● Brief
Copy out the records so that each line matches the original.

● Information given
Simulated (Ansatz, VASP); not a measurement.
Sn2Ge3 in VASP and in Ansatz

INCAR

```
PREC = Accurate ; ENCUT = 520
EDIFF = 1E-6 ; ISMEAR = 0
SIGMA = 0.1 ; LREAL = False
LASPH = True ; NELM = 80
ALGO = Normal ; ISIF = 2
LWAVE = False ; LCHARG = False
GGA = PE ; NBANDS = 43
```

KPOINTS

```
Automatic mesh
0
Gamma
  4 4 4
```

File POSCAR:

● Worked solution
Simulated (Ansatz, VASP); not a measurement.
Sn2Ge3 in VASP and in Ansatz

INCAR

```
PREC = Accurate ; ENCUT = 520
EDIFF = 1E-6 ; ISMEAR = 0
SIGMA = 0.1 ; LREAL = False
LASPH = True ; NELM = 80
ALGO = Normal ; ISIF = 2
LWAVE = False ; LCHARG = False
GGA = PE ; NBANDS = 43
```

KPOINTS

```
Automatic mesh
0
Gamma
  4 4 4
```

File POSCAR:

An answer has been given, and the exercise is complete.